Data listing Block Start
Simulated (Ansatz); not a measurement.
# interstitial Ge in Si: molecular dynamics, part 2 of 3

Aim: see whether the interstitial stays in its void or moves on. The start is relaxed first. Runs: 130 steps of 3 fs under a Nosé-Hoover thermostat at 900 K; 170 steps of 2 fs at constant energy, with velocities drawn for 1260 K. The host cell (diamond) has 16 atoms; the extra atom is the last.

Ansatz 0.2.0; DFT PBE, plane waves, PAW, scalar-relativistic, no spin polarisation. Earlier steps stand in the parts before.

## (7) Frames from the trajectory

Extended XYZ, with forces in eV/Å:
Data listing Block End

> **Exercise**:
All that belongs in the answer is the lines from the start of the entries above through the line containing "## (7) Frames from the trajectory", each given exactly.

> **Exercise output**:
Simulated (Ansatz); not a measurement.
# interstitial Ge in Si: molecular dynamics, part 2 of 3

Aim: see whether the interstitial stays in its void or moves on. The start is relaxed first. Runs: 130 steps of 3 fs under a Nosé-Hoover thermostat at 900 K; 170 steps of 2 fs at constant energy, with velocities drawn for 1260 K. The host cell (diamond) has 16 atoms; the extra atom is the last.

Ansatz 0.2.0; DFT PBE, plane waves, PAW, scalar-relativistic, no spin polarisation. Earlier steps stand in the parts before.

## (7) Frames from the trajectory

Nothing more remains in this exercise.